TASK ITEM: All lines of the listing below must be reproduced character for character.

++++ RECORDED DATA

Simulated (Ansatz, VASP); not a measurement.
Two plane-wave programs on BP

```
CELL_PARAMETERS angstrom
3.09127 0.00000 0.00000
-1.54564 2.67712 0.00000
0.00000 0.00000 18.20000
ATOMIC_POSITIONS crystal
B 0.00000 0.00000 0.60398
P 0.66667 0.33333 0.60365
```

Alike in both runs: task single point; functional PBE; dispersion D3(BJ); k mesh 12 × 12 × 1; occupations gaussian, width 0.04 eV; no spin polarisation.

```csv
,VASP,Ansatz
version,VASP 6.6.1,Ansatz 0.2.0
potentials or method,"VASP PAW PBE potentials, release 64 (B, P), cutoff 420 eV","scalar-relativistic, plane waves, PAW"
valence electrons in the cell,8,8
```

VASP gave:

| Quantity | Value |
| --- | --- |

++++++++

WORKED SOLUTION:
Simulated (Ansatz, VASP); not a measurement.
Two plane-wave programs on BP

```
CELL_PARAMETERS angstrom
3.09127 0.00000 0.00000
-1.54564 2.67712 0.00000
0.00000 0.00000 18.20000
ATOMIC_POSITIONS crystal
B 0.00000 0.00000 0.60398
P 0.66667 0.33333 0.60365
```

Alike in both runs: task single point; functional PBE; dispersion D3(BJ); k mesh 12 × 12 × 1; occupations gaussian, width 0.04 eV; no spin polarisation.

```csv
,VASP,Ansatz
version,VASP 6.6.1,Ansatz 0.2.0
potentials or method,"VASP PAW PBE potentials, release 64 (B, P), cutoff 420 eV","scalar-relativistic, plane waves, PAW"
valence electrons in the cell,8,8
```

VASP gave:

| Quantity | Value |
| --- | --- |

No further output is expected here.